------ ENTRIES SUPPLIED ------
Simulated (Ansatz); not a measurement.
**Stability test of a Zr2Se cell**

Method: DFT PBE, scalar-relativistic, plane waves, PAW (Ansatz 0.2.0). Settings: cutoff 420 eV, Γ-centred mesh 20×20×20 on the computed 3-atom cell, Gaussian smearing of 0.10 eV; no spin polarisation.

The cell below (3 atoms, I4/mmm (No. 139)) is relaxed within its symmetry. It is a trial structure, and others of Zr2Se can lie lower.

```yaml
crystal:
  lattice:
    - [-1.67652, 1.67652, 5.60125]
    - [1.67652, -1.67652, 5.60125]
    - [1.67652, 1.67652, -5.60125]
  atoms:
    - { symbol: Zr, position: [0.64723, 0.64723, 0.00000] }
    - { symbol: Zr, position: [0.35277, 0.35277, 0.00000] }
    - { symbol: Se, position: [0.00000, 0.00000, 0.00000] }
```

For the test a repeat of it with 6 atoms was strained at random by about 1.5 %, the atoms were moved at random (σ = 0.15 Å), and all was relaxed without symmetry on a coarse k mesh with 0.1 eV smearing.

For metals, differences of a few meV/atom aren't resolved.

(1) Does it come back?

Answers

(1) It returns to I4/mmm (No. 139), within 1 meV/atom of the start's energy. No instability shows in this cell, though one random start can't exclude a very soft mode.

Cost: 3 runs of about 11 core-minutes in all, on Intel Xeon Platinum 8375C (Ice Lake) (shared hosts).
------

## ASSIGNED TASK
Give back exactly the lines from the beginning of the records through the line containing "(1) It returns", and only those.

## TASK RESULT
Simulated (Ansatz); not a measurement.
**Stability test of a Zr2Se cell**

Method: DFT PBE, scalar-relativistic, plane waves, PAW (Ansatz 0.2.0). Settings: cutoff 420 eV, Γ-centred mesh 20×20×20 on the computed 3-atom cell, Gaussian smearing of 0.10 eV; no spin polarisation.

The cell below (3 atoms, I4/mmm (No. 139)) is relaxed within its symmetry. It is a trial structure, and others of Zr2Se can lie lower.

```yaml
crystal:
  lattice:
    - [-1.67652, 1.67652, 5.60125]
    - [1.67652, -1.67652, 5.60125]
    - [1.67652, 1.67652, -5.60125]
  atoms:
    - { symbol: Zr, position: [0.64723, 0.64723, 0.00000] }
    - { symbol: Zr, position: [0.35277, 0.35277, 0.00000] }
    - { symbol: Se, position: [0.00000, 0.00000, 0.00000] }
```

For the test a repeat of it with 6 atoms was strained at random by about 1.5 %, the atoms were moved at random (σ = 0.15 Å), and all was relaxed without symmetry on a coarse k mesh with 0.1 eV smearing.

For metals, differences of a few meV/atom aren't resolved.

(1) Does it come back?

Answers

(1) It returns to I4/mmm (No. 139), within 1 meV/atom of the start's energy. No instability shows in this cell, though one random start can't exclude a very soft mode.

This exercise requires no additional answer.